###

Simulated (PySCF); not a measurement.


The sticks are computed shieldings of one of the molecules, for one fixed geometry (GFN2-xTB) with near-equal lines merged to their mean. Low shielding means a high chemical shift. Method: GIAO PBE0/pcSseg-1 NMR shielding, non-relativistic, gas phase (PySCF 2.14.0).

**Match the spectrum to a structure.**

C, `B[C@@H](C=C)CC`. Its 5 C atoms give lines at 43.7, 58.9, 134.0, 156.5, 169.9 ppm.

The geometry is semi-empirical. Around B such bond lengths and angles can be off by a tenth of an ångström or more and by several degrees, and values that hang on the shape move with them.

###

When you reach the line holding "to a structure.**" in the records above, begin reproducing exactly, stop after the line holding "156.5, 169.9 ppm.", and output nothing else.

- **Problem solution**:
**Match the spectrum to a structure.**

C, `B[C@@H](C=C)CC`. Its 5 C atoms give lines at 43.7, 58.9, 134.0, 156.5, 169.9 ppm.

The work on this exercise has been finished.